# Brief
What is needed is a word-for-word transcription of every record below.

BEGIN

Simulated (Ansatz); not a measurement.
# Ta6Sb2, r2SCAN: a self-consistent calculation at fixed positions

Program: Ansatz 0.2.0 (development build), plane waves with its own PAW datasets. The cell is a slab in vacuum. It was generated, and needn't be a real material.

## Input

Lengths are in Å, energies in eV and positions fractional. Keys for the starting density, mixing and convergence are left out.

END

# Answer box
Simulated (Ansatz); not a measurement.
# Ta6Sb2, r2SCAN: a self-consistent calculation at fixed positions

Program: Ansatz 0.2.0 (development build), plane waves with its own PAW datasets. The cell is a slab in vacuum. It was generated, and needn't be a real material.

## Input

Lengths are in Å, energies in eV and positions fractional. Keys for the starting density, mixing and convergence are left out.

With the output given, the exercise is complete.